[[ Information provided, beginning ]]

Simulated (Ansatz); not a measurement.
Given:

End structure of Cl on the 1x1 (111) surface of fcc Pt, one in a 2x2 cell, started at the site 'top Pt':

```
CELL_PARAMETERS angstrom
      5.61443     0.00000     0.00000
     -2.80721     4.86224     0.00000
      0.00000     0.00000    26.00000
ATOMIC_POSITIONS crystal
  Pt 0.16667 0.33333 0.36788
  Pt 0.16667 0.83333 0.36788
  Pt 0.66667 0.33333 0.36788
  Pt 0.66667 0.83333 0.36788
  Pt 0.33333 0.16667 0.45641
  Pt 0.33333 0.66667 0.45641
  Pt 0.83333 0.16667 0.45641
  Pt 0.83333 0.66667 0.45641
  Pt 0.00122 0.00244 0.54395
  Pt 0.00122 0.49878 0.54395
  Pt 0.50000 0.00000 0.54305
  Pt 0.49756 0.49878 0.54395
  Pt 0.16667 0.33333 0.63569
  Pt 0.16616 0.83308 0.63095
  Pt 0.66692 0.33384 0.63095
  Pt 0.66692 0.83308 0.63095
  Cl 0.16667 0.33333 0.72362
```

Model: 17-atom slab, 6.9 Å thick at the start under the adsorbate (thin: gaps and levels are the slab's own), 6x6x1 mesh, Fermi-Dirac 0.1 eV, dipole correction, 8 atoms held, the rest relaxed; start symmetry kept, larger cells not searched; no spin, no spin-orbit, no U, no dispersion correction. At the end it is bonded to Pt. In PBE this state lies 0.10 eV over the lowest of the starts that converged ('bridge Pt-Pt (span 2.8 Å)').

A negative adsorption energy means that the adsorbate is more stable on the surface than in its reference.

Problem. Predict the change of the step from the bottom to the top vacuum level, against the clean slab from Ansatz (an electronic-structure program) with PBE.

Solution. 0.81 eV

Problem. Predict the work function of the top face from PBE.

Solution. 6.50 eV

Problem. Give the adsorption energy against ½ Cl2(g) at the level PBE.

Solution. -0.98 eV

[[ Information provided, end ]]

> Activity
Set the material down exactly as written, starting at its first line. The line containing "Problem. Give the" is the last one to include.

> Result
Simulated (Ansatz); not a measurement.
Given:

End structure of Cl on the 1x1 (111) surface of fcc Pt, one in a 2x2 cell, started at the site 'top Pt':

```
CELL_PARAMETERS angstrom
      5.61443     0.00000     0.00000
     -2.80721     4.86224     0.00000
      0.00000     0.00000    26.00000
ATOMIC_POSITIONS crystal
  Pt 0.16667 0.33333 0.36788
  Pt 0.16667 0.83333 0.36788
  Pt 0.66667 0.33333 0.36788
  Pt 0.66667 0.83333 0.36788
  Pt 0.33333 0.16667 0.45641
  Pt 0.33333 0.66667 0.45641
  Pt 0.83333 0.16667 0.45641
  Pt 0.83333 0.66667 0.45641
  Pt 0.00122 0.00244 0.54395
  Pt 0.00122 0.49878 0.54395
  Pt 0.50000 0.00000 0.54305
  Pt 0.49756 0.49878 0.54395
  Pt 0.16667 0.33333 0.63569
  Pt 0.16616 0.83308 0.63095
  Pt 0.66692 0.33384 0.63095
  Pt 0.66692 0.83308 0.63095
  Cl 0.16667 0.33333 0.72362
```

Model: 17-atom slab, 6.9 Å thick at the start under the adsorbate (thin: gaps and levels are the slab's own), 6x6x1 mesh, Fermi-Dirac 0.1 eV, dipole correction, 8 atoms held, the rest relaxed; start symmetry kept, larger cells not searched; no spin, no spin-orbit, no U, no dispersion correction. At the end it is bonded to Pt. In PBE this state lies 0.10 eV over the lowest of the starts that converged ('bridge Pt-Pt (span 2.8 Å)').

A negative adsorption energy means that the adsorbate is more stable on the surface than in its reference.

Problem. Predict the change of the step from the bottom to the top vacuum level, against the clean slab from Ansatz (an electronic-structure program) with PBE.

Solution. 0.81 eV

Problem. Predict the work function of the top face from PBE.

Solution. 6.50 eV

Problem. Give the adsorption energy against ½ Cl2(g) at the level PBE.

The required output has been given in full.